Provided data:
-- Opening Marker --
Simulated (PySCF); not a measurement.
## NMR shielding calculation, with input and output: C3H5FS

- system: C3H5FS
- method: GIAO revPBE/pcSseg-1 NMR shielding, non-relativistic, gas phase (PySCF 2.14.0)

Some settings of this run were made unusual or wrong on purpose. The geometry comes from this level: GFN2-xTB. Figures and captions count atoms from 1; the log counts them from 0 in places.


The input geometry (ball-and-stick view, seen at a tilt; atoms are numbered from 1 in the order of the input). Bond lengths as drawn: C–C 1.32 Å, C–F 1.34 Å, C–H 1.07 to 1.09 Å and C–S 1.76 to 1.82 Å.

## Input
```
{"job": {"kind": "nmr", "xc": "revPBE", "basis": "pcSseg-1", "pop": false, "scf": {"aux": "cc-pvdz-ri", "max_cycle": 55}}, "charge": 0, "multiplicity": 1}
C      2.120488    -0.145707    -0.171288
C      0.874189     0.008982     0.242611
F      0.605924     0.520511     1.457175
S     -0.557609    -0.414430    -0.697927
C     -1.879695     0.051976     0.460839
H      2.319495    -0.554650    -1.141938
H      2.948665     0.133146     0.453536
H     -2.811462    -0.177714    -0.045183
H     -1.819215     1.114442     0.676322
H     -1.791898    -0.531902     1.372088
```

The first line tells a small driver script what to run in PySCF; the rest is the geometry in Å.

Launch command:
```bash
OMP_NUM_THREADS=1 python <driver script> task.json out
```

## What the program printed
-- Closing Marker --

Work order:
Could you restate word for word the lines above, from the one that contains "- system: C3H5FS" through the one that contains "Some settings of", and no others?

Solution:
- system: C3H5FS
- method: GIAO revPBE/pcSseg-1 NMR shielding, non-relativistic, gas phase (PySCF 2.14.0)

Some settings of this run were made unusual or wrong on purpose. The geometry comes from this level: GFN2-xTB. Figures and captions count atoms from 1; the log counts them from 0 in places.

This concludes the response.